REQUIRED ACTION: Somewhere below is a line with "step (meV) |" and, later, a line with "Check: The run"; repeat those two lines and all the lines between them, exactly as they are.

━━━━━ GIVEN DATA ━━━━━

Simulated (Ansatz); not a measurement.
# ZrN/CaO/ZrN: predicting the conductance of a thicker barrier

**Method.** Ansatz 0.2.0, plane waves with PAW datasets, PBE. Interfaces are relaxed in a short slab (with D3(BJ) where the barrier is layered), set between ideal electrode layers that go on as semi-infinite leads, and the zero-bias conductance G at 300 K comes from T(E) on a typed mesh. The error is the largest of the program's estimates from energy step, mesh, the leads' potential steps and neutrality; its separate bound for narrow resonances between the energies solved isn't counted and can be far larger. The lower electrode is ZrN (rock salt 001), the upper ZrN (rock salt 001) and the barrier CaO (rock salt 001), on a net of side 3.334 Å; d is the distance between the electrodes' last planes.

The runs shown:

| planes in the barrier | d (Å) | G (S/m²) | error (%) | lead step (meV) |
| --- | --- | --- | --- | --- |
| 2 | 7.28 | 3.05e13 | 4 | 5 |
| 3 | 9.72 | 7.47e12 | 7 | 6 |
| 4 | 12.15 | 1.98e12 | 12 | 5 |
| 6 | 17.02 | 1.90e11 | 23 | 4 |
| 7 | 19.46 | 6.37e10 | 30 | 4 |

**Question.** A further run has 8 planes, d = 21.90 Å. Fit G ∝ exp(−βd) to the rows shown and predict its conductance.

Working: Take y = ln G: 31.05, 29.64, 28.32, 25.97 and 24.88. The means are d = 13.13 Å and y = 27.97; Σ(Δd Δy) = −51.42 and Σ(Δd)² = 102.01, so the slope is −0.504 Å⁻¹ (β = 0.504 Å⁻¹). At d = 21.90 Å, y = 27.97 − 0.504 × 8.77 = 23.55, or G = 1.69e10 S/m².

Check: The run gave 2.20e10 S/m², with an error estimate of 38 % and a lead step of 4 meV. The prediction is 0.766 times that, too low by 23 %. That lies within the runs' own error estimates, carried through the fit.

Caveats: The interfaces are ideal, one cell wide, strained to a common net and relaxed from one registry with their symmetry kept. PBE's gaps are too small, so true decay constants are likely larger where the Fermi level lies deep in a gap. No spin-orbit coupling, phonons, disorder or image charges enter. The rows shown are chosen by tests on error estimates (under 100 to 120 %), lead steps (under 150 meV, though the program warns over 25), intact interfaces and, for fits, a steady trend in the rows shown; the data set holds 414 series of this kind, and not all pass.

━━━━━

EXERCISE RESULT:
| planes in the barrier | d (Å) | G (S/m²) | error (%) | lead step (meV) |
| --- | --- | --- | --- | --- |
| 2 | 7.28 | 3.05e13 | 4 | 5 |
| 3 | 9.72 | 7.47e12 | 7 | 6 |
| 4 | 12.15 | 1.98e12 | 12 | 5 |
| 6 | 17.02 | 1.90e11 | 23 | 4 |
| 7 | 19.46 | 6.37e10 | 30 | 4 |

**Question.** A further run has 8 planes, d = 21.90 Å. Fit G ∝ exp(−βd) to the rows shown and predict its conductance.

Working: Take y = ln G: 31.05, 29.64, 28.32, 25.97 and 24.88. The means are d = 13.13 Å and y = 27.97; Σ(Δd Δy) = −51.42 and Σ(Δd)² = 102.01, so the slope is −0.504 Å⁻¹ (β = 0.504 Å⁻¹). At d = 21.90 Å, y = 27.97 − 0.504 × 8.77 = 23.55, or G = 1.69e10 S/m².

Check: The run gave 2.20e10 S/m², with an error estimate of 38 % and a lead step of 4 meV. The prediction is 0.766 times that, too low by 23 %. That lies within the runs' own error estimates, carried through the fit.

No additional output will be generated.